**Activity**
Find the line with "(eV/Å) | 0.006 |" and the line with "Ansatz warns that" in the entries below; output exactly those two lines, every line between them, and no others.

----------------------------------------

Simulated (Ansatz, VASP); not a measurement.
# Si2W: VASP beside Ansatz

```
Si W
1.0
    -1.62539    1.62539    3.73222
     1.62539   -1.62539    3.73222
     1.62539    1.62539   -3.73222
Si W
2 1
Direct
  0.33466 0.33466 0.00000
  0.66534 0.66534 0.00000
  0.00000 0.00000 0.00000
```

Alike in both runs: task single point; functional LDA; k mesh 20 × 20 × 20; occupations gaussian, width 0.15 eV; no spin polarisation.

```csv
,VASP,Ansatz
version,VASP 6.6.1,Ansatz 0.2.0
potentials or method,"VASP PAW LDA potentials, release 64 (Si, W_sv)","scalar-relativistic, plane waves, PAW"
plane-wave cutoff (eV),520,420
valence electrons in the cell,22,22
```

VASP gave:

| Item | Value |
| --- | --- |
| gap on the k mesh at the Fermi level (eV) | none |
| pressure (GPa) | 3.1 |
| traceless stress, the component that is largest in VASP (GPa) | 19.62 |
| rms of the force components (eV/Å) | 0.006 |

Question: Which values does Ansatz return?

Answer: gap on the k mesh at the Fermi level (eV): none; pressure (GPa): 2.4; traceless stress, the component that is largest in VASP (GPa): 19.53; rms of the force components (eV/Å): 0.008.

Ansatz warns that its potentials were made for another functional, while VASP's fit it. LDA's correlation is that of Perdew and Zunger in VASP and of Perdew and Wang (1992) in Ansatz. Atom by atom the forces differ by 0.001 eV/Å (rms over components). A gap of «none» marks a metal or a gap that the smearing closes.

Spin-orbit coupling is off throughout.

----------------------------------------

**Reply**
| rms of the force components (eV/Å) | 0.006 |

Question: Which values does Ansatz return?

Answer: gap on the k mesh at the Fermi level (eV): none; pressure (GPa): 2.4; traceless stress, the component that is largest in VASP (GPa): 19.53; rms of the force components (eV/Å): 0.008.

Ansatz warns that its potentials were made for another functional, while VASP's fit it. LDA's correlation is that of Perdew and Zunger in VASP and of Perdew and Wang (1992) in Ansatz. Atom by atom the forces differ by 0.001 eV/Å (rms over components). A gap of «none» marks a metal or a gap that the smearing closes.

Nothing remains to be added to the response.